> [PROVIDED DATA]:
────────────────────────────────────────

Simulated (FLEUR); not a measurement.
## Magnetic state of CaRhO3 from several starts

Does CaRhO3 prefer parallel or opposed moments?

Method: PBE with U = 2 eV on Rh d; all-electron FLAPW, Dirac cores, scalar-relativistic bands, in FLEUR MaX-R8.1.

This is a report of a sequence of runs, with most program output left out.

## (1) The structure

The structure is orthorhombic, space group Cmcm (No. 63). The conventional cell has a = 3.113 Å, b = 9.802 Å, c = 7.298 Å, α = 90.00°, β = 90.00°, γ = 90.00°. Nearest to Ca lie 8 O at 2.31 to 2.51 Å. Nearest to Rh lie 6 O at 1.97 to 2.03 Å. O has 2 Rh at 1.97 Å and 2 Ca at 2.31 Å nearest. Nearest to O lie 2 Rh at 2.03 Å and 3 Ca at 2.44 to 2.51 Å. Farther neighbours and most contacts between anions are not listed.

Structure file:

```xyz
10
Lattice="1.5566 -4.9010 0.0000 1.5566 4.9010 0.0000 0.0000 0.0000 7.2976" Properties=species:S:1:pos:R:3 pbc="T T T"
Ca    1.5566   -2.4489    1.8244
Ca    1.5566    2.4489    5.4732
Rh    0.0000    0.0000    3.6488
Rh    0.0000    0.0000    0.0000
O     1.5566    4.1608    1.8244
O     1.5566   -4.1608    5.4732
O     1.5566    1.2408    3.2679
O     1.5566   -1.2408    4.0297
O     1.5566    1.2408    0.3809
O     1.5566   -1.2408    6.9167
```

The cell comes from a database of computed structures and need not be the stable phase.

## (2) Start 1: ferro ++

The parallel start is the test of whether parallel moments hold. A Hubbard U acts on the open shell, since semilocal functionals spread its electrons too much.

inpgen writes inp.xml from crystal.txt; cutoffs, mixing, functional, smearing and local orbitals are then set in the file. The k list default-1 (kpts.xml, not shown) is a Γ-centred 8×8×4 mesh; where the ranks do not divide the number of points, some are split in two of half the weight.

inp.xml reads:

────────────────────────────────────────

> [ACTION ITEM]:
Retype, exactly as written, everything from the first line of the data above through the line containing "## (1) The structure". Nothing else should appear.

> [EXPECTED ANSWER]:
Simulated (FLEUR); not a measurement.
## Magnetic state of CaRhO3 from several starts

Does CaRhO3 prefer parallel or opposed moments?

Method: PBE with U = 2 eV on Rh d; all-electron FLAPW, Dirac cores, scalar-relativistic bands, in FLEUR MaX-R8.1.

This is a report of a sequence of runs, with most program output left out.

## (1) The structure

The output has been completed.